○ ○ ○ ○ ○ ○ ○

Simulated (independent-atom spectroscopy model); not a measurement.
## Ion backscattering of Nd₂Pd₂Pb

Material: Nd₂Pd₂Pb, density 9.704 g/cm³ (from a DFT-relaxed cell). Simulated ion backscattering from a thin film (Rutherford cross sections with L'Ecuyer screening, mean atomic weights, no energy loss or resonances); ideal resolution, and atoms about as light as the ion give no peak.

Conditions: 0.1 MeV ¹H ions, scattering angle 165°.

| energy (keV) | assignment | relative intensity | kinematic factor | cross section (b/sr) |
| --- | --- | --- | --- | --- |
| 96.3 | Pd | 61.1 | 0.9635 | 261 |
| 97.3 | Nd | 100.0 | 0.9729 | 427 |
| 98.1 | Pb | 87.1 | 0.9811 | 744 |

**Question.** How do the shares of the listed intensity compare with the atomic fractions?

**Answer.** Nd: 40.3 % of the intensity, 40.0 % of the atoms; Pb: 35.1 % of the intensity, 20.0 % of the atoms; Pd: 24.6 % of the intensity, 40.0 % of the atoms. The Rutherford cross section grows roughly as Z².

○ ○ ○ ○ ○ ○ ○

[ASSIGNMENT] Look through the material above and print exactly the lines from the one containing "0.9729 | 427 |" to the one containing "the atomic fractions?", both included, and nothing more.

[EXERCISE RESULT]
| 97.3 | Nd | 100.0 | 0.9729 | 427 |
| 98.1 | Pb | 87.1 | 0.9811 | 744 |

**Question.** How do the shares of the listed intensity compare with the atomic fractions?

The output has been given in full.